Print back every record below, exactly as it stands.

START Provided information

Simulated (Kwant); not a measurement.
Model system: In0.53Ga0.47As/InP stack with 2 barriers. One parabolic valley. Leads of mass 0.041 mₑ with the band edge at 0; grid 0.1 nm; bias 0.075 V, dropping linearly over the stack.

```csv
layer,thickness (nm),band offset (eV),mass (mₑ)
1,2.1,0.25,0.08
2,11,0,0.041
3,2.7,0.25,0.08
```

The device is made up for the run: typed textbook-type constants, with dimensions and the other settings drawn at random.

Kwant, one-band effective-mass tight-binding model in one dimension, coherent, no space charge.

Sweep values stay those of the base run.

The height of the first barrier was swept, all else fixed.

END Provided information

Task solution:
Simulated (Kwant); not a measurement.
Model system: In0.53Ga0.47As/InP stack with 2 barriers. One parabolic valley. Leads of mass 0.041 mₑ with the band edge at 0; grid 0.1 nm; bias 0.075 V, dropping linearly over the stack.

```csv
layer,thickness (nm),band offset (eV),mass (mₑ)
1,2.1,0.25,0.08
2,11,0,0.041
3,2.7,0.25,0.08
```

The device is made up for the run: typed textbook-type constants, with dimensions and the other settings drawn at random.

Kwant, one-band effective-mass tight-binding model in one dimension, coherent, no space charge.

Sweep values stay those of the base run.

The height of the first barrier was swept, all else fixed.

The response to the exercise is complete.